:: WORK ITEM ::
Once you have read the listing below, output it again exactly.

:: GIVEN ENTRIES ::
****************

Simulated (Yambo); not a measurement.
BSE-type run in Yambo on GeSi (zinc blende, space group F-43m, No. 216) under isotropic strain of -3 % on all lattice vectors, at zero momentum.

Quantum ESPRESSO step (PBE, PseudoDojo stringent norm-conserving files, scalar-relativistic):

****************

:: ANSWER SECTION ::
Simulated (Yambo); not a measurement.
BSE-type run in Yambo on GeSi (zinc blende, space group F-43m, No. 216) under isotropic strain of -3 % on all lattice vectors, at zero momentum.

Quantum ESPRESSO step (PBE, PseudoDojo stringent norm-conserving files, scalar-relativistic):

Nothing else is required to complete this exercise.